- [WORK ITEM]:
Retype verbatim the lines of the listing, from the very first through the line with "# Molecular dynamics of Na₃BP₂".

- [STUDY MATERIAL]:
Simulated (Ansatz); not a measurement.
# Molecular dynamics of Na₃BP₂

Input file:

- [EXERCISE RESULT]:
Simulated (Ansatz); not a measurement.
# Molecular dynamics of Na₃BP₂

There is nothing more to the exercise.